Assignment —
Print, exactly as they appear in the listing below, the lines from the line with "How does the" to the line with "First member: 4", with both end lines kept.

Extracted records —
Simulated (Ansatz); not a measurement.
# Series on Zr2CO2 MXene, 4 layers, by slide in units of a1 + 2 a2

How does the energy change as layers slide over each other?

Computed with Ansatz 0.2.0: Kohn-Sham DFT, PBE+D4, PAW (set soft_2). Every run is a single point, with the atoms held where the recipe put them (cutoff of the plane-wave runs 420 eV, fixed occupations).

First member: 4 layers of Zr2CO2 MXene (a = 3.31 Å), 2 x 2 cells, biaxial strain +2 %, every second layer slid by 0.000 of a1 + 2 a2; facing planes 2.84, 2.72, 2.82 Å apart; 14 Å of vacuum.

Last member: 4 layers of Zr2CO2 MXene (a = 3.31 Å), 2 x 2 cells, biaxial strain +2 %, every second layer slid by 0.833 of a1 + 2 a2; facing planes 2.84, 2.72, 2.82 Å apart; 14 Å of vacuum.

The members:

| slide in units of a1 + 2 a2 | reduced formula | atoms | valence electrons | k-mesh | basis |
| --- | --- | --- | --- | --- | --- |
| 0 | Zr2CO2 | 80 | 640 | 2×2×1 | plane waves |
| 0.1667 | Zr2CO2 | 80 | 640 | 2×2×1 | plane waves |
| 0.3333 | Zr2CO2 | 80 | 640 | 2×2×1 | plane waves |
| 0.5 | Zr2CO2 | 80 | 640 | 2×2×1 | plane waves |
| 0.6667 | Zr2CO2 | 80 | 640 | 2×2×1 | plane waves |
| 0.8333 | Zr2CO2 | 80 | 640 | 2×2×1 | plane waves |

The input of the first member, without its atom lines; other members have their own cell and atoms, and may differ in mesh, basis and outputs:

Task answer —
How does the energy change as layers slide over each other?

Computed with Ansatz 0.2.0: Kohn-Sham DFT, PBE+D4, PAW (set soft_2). Every run is a single point, with the atoms held where the recipe put them (cutoff of the plane-wave runs 420 eV, fixed occupations).

First member: 4 layers of Zr2CO2 MXene (a = 3.31 Å), 2 x 2 cells, biaxial strain +2 %, every second layer slid by 0.000 of a1 + 2 a2; facing planes 2.84, 2.72, 2.82 Å apart; 14 Å of vacuum.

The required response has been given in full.